ACTION ITEM →
Which lines below fall between the one containing "Starting moments: Cm 7.00; Mn 3.50 μB." and the one containing "### Step 2."? Repeat them exactly, counting both of those lines, and add nothing else.

INFORMATION GIVEN →
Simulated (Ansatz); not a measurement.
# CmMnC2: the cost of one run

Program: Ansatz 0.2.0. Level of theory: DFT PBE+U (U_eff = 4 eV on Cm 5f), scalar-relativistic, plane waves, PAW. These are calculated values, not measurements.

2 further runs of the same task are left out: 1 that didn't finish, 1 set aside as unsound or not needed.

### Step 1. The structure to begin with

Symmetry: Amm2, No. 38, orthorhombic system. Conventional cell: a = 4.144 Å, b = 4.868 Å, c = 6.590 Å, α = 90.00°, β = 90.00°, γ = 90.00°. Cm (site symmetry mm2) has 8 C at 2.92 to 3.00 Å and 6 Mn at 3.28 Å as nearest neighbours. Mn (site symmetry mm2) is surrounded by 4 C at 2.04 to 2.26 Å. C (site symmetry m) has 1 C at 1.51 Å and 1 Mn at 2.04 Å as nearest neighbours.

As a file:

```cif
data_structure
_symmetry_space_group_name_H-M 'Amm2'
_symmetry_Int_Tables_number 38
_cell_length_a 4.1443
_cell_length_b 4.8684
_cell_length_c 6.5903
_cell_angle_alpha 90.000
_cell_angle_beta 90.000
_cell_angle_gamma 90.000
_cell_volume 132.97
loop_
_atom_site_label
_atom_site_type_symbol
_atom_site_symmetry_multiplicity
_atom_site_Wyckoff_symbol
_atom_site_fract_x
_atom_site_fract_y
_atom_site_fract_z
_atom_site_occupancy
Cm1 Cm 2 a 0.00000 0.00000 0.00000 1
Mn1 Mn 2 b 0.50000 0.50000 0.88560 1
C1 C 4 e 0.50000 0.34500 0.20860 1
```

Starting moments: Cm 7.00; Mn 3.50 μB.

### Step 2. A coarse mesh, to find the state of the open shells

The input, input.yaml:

EXERCISE RESULT →
Starting moments: Cm 7.00; Mn 3.50 μB.

### Step 2. A coarse mesh, to find the state of the open shells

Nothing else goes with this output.